- WORK INSTRUCTION
Take the records below and print them verbatim up to and including the line that carries "Program for the".

- DATA EXTRACT
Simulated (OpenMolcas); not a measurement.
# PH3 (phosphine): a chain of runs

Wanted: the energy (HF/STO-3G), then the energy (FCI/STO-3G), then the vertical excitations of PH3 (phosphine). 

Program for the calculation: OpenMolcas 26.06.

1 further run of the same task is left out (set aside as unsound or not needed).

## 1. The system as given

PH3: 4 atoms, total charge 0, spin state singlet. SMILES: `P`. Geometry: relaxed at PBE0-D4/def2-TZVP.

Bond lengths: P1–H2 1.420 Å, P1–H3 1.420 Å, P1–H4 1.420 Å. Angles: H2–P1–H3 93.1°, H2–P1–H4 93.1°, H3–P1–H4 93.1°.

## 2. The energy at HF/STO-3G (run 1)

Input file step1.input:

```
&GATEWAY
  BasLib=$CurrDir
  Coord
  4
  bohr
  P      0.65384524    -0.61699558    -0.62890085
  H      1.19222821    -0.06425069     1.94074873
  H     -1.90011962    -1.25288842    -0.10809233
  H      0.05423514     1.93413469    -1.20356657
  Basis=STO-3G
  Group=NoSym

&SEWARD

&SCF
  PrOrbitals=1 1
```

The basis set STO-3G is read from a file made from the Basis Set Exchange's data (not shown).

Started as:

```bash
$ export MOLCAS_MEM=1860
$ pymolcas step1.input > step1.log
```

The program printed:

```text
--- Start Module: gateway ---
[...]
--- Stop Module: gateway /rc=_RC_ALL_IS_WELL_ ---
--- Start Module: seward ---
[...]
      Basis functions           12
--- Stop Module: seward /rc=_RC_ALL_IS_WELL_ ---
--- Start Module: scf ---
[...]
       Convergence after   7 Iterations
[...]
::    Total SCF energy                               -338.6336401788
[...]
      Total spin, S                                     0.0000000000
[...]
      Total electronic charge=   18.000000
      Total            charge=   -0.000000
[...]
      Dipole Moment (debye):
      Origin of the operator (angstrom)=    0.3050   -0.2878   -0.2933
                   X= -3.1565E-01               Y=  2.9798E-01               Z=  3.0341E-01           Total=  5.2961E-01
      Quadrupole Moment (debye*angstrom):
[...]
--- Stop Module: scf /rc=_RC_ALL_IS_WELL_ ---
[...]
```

- ANSWER AREA
Simulated (OpenMolcas); not a measurement.
# PH3 (phosphine): a chain of runs

Wanted: the energy (HF/STO-3G), then the energy (FCI/STO-3G), then the vertical excitations of PH3 (phosphine). 

Program for the calculation: OpenMolcas 26.06.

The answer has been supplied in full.